Using the listing below, print exactly everything from the line with "Computed with Ansatz" down to the line with "## Step 1: Starting point", both included, and nothing more.

-- Opening Marker --

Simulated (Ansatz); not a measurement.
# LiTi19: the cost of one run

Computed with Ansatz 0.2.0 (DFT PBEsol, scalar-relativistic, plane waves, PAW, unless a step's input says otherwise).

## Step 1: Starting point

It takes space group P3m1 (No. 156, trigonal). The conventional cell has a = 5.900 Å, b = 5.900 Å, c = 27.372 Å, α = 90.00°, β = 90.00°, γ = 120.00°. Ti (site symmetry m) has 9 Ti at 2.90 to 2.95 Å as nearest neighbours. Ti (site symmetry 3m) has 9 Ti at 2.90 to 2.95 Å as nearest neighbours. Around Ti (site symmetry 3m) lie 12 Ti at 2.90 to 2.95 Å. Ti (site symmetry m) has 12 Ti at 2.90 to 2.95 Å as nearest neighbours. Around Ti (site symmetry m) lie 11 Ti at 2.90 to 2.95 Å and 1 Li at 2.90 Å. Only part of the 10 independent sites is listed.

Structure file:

-- Closing Marker --

_EXERCISE RESULT_
Computed with Ansatz 0.2.0 (DFT PBEsol, scalar-relativistic, plane waves, PAW, unless a step's input says otherwise).

## Step 1: Starting point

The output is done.